• **SOURCE DATA**:

________________________________________

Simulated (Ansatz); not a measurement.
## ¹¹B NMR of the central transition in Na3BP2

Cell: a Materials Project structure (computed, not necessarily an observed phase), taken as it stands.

________________________________________

• **ASSIGNED TASK**: Retype the data. Every line must match the original exactly.

• **WORKED SOLUTION**:
Simulated (Ansatz); not a measurement.
## ¹¹B NMR of the central transition in Na3BP2

Cell: a Materials Project structure (computed, not necessarily an observed phase), taken as it stands.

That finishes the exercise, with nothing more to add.